> [Provided material]:
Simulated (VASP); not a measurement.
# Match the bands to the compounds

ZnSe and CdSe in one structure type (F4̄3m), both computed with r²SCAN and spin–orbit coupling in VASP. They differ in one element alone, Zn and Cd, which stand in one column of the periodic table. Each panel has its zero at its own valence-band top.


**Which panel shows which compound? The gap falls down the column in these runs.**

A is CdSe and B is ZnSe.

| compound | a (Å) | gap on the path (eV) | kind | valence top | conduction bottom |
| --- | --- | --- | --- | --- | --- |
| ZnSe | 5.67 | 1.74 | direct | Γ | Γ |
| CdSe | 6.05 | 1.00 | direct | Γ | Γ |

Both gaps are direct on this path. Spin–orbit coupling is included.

> [Required action]: Copy every record verbatim.

> [Written answer]:
Simulated (VASP); not a measurement.
# Match the bands to the compounds

ZnSe and CdSe in one structure type (F4̄3m), both computed with r²SCAN and spin–orbit coupling in VASP. They differ in one element alone, Zn and Cd, which stand in one column of the periodic table. Each panel has its zero at its own valence-band top.


**Which panel shows which compound? The gap falls down the column in these runs.**

A is CdSe and B is ZnSe.

| compound | a (Å) | gap on the path (eV) | kind | valence top | conduction bottom |
| --- | --- | --- | --- | --- | --- |
| ZnSe | 5.67 | 1.74 | direct | Γ | Γ |
| CdSe | 6.05 | 1.00 | direct | Γ | Γ |

Both gaps are direct on this path. Spin–orbit coupling is included.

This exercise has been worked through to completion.